§ **WORK REQUEST**: Every line of the data below should be written out word for word.

======== GIVEN DATA

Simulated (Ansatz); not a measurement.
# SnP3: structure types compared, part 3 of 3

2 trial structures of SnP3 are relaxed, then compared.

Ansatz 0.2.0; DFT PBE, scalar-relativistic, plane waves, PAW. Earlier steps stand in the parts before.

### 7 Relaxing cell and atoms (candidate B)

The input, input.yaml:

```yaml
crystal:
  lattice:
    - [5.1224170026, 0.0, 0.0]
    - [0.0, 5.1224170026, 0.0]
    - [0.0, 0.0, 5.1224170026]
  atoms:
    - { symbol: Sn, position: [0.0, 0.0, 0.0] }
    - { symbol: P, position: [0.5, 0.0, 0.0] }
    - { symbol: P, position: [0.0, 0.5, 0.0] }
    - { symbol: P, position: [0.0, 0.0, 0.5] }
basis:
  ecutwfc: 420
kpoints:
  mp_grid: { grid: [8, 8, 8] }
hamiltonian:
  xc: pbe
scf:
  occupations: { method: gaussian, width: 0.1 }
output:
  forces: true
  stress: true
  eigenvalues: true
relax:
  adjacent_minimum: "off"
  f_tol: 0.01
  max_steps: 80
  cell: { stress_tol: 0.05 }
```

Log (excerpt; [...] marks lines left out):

================

§ **TASK SOLUTION**:
Simulated (Ansatz); not a measurement.
# SnP3: structure types compared, part 3 of 3

2 trial structures of SnP3 are relaxed, then compared.

Ansatz 0.2.0; DFT PBE, scalar-relativistic, plane waves, PAW. Earlier steps stand in the parts before.

### 7 Relaxing cell and atoms (candidate B)

The input, input.yaml:

```yaml
crystal:
  lattice:
    - [5.1224170026, 0.0, 0.0]
    - [0.0, 5.1224170026, 0.0]
    - [0.0, 0.0, 5.1224170026]
  atoms:
    - { symbol: Sn, position: [0.0, 0.0, 0.0] }
    - { symbol: P, position: [0.5, 0.0, 0.0] }
    - { symbol: P, position: [0.0, 0.5, 0.0] }
    - { symbol: P, position: [0.0, 0.0, 0.5] }
basis:
  ecutwfc: 420
kpoints:
  mp_grid: { grid: [8, 8, 8] }
hamiltonian:
  xc: pbe
scf:
  occupations: { method: gaussian, width: 0.1 }
output:
  forces: true
  stress: true
  eigenvalues: true
relax:
  adjacent_minimum: "off"
  f_tol: 0.01
  max_steps: 80
  cell: { stress_tol: 0.05 }
```

Log (excerpt; [...] marks lines left out):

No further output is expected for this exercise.